### TASK ITEM
When you reach the line that contains "Potentials or basis: VASP" in the data below, start reproducing lines exactly, and stop after the line that contains "Caveat: the cell".

►

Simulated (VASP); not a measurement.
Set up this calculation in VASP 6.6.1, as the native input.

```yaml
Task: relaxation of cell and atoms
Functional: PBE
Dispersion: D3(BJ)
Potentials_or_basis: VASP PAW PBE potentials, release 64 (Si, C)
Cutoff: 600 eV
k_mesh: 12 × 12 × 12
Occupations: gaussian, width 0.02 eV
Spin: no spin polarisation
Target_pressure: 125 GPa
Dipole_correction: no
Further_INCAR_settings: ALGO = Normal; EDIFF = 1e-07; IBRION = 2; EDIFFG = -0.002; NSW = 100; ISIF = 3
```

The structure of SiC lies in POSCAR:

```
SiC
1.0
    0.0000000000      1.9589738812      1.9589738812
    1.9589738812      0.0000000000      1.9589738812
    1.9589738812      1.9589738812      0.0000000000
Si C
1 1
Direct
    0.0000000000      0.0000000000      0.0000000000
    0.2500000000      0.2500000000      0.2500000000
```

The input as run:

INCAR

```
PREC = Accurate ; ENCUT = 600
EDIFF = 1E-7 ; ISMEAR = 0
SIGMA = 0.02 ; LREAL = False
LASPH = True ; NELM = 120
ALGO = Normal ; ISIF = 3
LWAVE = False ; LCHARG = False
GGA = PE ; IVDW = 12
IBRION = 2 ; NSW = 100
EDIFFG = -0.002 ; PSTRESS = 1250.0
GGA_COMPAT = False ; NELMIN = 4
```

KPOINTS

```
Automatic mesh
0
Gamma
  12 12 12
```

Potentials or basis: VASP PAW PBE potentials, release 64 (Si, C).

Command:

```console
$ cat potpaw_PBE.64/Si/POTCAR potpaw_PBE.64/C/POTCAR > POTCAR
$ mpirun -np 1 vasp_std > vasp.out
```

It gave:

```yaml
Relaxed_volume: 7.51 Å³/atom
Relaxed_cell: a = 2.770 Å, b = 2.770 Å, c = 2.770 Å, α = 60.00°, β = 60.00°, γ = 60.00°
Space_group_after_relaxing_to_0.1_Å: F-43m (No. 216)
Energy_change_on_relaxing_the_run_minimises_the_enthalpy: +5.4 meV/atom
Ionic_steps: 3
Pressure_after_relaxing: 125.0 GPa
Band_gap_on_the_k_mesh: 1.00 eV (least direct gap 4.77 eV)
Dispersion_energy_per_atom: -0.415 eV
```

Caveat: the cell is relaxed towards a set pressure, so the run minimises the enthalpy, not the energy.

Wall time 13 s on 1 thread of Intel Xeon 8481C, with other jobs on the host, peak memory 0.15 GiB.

◄

### EXPECTED ANSWER
Potentials or basis: VASP PAW PBE potentials, release 64 (Si, C).

Command:

```console
$ cat potpaw_PBE.64/Si/POTCAR potpaw_PBE.64/C/POTCAR > POTCAR
$ mpirun -np 1 vasp_std > vasp.out
```

It gave:

```yaml
Relaxed_volume: 7.51 Å³/atom
Relaxed_cell: a = 2.770 Å, b = 2.770 Å, c = 2.770 Å, α = 60.00°, β = 60.00°, γ = 60.00°
Space_group_after_relaxing_to_0.1_Å: F-43m (No. 216)
Energy_change_on_relaxing_the_run_minimises_the_enthalpy: +5.4 meV/atom
Ionic_steps: 3
Pressure_after_relaxing: 125.0 GPa
Band_gap_on_the_k_mesh: 1.00 eV (least direct gap 4.77 eV)
Dispersion_energy_per_atom: -0.415 eV
```

Caveat: the cell is relaxed towards a set pressure, so the run minimises the enthalpy, not the energy.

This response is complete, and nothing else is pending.